* [Recorded data]:
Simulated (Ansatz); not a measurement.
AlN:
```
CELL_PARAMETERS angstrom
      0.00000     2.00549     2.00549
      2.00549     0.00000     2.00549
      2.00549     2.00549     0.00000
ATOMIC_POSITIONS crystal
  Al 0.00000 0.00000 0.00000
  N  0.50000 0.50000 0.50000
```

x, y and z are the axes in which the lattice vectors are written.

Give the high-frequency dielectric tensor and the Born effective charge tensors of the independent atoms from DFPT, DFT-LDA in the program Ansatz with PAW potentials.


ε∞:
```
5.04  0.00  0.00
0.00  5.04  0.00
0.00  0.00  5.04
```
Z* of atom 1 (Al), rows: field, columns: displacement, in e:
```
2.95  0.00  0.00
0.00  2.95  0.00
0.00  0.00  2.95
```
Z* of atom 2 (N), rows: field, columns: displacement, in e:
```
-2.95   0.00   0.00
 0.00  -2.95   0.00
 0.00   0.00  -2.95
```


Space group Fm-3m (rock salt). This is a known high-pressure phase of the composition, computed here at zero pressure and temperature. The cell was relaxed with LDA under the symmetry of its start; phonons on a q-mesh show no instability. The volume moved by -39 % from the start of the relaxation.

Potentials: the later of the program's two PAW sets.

* [Required action]: Write out the data above again, word for word.

* [Task solution]:
Simulated (Ansatz); not a measurement.
AlN:
```
CELL_PARAMETERS angstrom
      0.00000     2.00549     2.00549
      2.00549     0.00000     2.00549
      2.00549     2.00549     0.00000
ATOMIC_POSITIONS crystal
  Al 0.00000 0.00000 0.00000
  N  0.50000 0.50000 0.50000
```

x, y and z are the axes in which the lattice vectors are written.

Give the high-frequency dielectric tensor and the Born effective charge tensors of the independent atoms from DFPT, DFT-LDA in the program Ansatz with PAW potentials.


ε∞:
```
5.04  0.00  0.00
0.00  5.04  0.00
0.00  0.00  5.04
```
Z* of atom 1 (Al), rows: field, columns: displacement, in e:
```
2.95  0.00  0.00
0.00  2.95  0.00
0.00  0.00  2.95
```
Z* of atom 2 (N), rows: field, columns: displacement, in e:
```
-2.95   0.00   0.00
 0.00  -2.95   0.00
 0.00   0.00  -2.95
```


Space group Fm-3m (rock salt). This is a known high-pressure phase of the composition, computed here at zero pressure and temperature. The cell was relaxed with LDA under the symmetry of its start; phonons on a q-mesh show no instability. The volume moved by -39 % from the start of the relaxation.

Potentials: the later of the program's two PAW sets.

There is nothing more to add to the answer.